» **Work instruction**
Set down, please, exactly the lines below that run from the line with "Ansatz runs on" to the line with "The same cell, functional, mesh", both lines included.

§

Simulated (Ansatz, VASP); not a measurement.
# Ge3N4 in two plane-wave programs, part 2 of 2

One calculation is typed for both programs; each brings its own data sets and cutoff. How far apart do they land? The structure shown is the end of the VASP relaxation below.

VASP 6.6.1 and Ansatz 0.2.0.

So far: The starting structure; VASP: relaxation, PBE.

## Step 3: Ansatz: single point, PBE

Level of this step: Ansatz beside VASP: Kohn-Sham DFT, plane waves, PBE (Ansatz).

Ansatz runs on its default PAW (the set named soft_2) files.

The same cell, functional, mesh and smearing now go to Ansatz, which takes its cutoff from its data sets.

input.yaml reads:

§

» **Worked solution**
Ansatz runs on its default PAW (the set named soft_2) files.

The same cell, functional, mesh and smearing now go to Ansatz, which takes its cutoff from its data sets.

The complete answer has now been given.